(ENTRIES SHOWN)

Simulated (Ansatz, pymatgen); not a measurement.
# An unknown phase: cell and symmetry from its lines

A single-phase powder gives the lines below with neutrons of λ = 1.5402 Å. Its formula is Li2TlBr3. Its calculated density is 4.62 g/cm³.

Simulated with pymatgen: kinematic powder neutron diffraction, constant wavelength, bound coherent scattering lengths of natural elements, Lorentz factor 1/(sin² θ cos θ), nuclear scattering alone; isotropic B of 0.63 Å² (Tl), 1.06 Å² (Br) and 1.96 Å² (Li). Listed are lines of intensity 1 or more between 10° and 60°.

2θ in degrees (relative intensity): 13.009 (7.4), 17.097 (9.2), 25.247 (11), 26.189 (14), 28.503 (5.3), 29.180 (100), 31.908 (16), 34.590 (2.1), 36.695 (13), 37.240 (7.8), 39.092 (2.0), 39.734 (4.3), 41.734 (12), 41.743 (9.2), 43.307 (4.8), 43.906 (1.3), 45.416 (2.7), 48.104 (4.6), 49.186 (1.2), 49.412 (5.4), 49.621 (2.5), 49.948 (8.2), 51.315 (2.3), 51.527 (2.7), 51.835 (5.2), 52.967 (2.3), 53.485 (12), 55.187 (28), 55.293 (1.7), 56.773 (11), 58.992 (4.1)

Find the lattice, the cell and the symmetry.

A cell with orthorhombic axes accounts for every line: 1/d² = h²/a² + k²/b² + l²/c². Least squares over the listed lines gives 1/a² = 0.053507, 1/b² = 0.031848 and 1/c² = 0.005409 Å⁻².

(End ENTRIES SHOWN)

▶ [WORK REQUEST] Line by line, return the whole listing without a single difference.

▶ [EXERCISE ANSWER]
Simulated (Ansatz, pymatgen); not a measurement.
# An unknown phase: cell and symmetry from its lines

A single-phase powder gives the lines below with neutrons of λ = 1.5402 Å. Its formula is Li2TlBr3. Its calculated density is 4.62 g/cm³.

Simulated with pymatgen: kinematic powder neutron diffraction, constant wavelength, bound coherent scattering lengths of natural elements, Lorentz factor 1/(sin² θ cos θ), nuclear scattering alone; isotropic B of 0.63 Å² (Tl), 1.06 Å² (Br) and 1.96 Å² (Li). Listed are lines of intensity 1 or more between 10° and 60°.

2θ in degrees (relative intensity): 13.009 (7.4), 17.097 (9.2), 25.247 (11), 26.189 (14), 28.503 (5.3), 29.180 (100), 31.908 (16), 34.590 (2.1), 36.695 (13), 37.240 (7.8), 39.092 (2.0), 39.734 (4.3), 41.734 (12), 41.743 (9.2), 43.307 (4.8), 43.906 (1.3), 45.416 (2.7), 48.104 (4.6), 49.186 (1.2), 49.412 (5.4), 49.621 (2.5), 49.948 (8.2), 51.315 (2.3), 51.527 (2.7), 51.835 (5.2), 52.967 (2.3), 53.485 (12), 55.187 (28), 55.293 (1.7), 56.773 (11), 58.992 (4.1)

Find the lattice, the cell and the symmetry.

A cell with orthorhombic axes accounts for every line: 1/d² = h²/a² + k²/b² + l²/c². Least squares over the listed lines gives 1/a² = 0.053507, 1/b² = 0.031848 and 1/c² = 0.005409 Å⁻².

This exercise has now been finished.